_ _ _

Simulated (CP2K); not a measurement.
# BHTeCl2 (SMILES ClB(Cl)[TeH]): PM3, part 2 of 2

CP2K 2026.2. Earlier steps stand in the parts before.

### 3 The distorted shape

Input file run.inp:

_ _ _

Print the records verbatim, stopping after the "### 3 The distorted shape" line.

Simulated (CP2K); not a measurement.
# BHTeCl2 (SMILES ClB(Cl)[TeH]): PM3, part 2 of 2

CP2K 2026.2. Earlier steps stand in the parts before.

### 3 The distorted shape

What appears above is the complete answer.